Requirement:
Return each line exactly as written. Begin with the first line of the entries and end with the line that has "(32 threads, scf_type".

Data extracts:
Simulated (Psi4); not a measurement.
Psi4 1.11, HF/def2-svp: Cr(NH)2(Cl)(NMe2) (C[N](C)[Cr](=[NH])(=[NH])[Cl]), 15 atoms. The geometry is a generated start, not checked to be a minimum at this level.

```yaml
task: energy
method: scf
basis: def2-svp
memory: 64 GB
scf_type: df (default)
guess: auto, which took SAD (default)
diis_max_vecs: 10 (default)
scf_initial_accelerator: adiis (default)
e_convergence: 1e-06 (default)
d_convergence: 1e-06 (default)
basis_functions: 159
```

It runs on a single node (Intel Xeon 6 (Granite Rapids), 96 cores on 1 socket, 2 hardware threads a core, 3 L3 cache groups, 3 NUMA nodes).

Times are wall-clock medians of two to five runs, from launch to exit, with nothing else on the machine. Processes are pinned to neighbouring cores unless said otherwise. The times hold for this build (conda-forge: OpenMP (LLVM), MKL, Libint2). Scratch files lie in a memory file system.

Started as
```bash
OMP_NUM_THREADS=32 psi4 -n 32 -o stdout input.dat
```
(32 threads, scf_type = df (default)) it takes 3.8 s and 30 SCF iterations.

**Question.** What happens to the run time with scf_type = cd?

Task output:
Simulated (Psi4); not a measurement.
Psi4 1.11, HF/def2-svp: Cr(NH)2(Cl)(NMe2) (C[N](C)[Cr](=[NH])(=[NH])[Cl]), 15 atoms. The geometry is a generated start, not checked to be a minimum at this level.

```yaml
task: energy
method: scf
basis: def2-svp
memory: 64 GB
scf_type: df (default)
guess: auto, which took SAD (default)
diis_max_vecs: 10 (default)
scf_initial_accelerator: adiis (default)
e_convergence: 1e-06 (default)
d_convergence: 1e-06 (default)
basis_functions: 159
```

It runs on a single node (Intel Xeon 6 (Granite Rapids), 96 cores on 1 socket, 2 hardware threads a core, 3 L3 cache groups, 3 NUMA nodes).

Times are wall-clock medians of two to five runs, from launch to exit, with nothing else on the machine. Processes are pinned to neighbouring cores unless said otherwise. The times hold for this build (conda-forge: OpenMP (LLVM), MKL, Libint2). Scratch files lie in a memory file system.

Started as
```bash
OMP_NUM_THREADS=32 psi4 -n 32 -o stdout input.dat
```
(32 threads, scf_type = df (default)) it takes 3.8 s and 30 SCF iterations.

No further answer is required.